_Brief:_
Your job is to restate each entry word for word.

[Opening Stored data section]

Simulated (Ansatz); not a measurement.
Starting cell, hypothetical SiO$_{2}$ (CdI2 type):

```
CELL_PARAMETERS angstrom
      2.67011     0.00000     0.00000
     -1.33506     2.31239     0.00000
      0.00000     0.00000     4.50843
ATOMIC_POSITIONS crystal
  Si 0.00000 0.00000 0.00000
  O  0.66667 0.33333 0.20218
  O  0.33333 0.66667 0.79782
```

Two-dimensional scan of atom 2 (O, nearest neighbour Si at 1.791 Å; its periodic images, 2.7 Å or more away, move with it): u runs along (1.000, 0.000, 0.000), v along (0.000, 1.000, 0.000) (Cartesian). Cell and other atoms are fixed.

[Closing Stored data section]

_Written answer:_
Simulated (Ansatz); not a measurement.
Starting cell, hypothetical SiO$_{2}$ (CdI2 type):

```
CELL_PARAMETERS angstrom
      2.67011     0.00000     0.00000
     -1.33506     2.31239     0.00000
      0.00000     0.00000     4.50843
ATOMIC_POSITIONS crystal
  Si 0.00000 0.00000 0.00000
  O  0.66667 0.33333 0.20218
  O  0.33333 0.66667 0.79782
```

Two-dimensional scan of atom 2 (O, nearest neighbour Si at 1.791 Å; its periodic images, 2.7 Å or more away, move with it): u runs along (1.000, 0.000, 0.000), v along (0.000, 1.000, 0.000) (Cartesian). Cell and other atoms are fixed.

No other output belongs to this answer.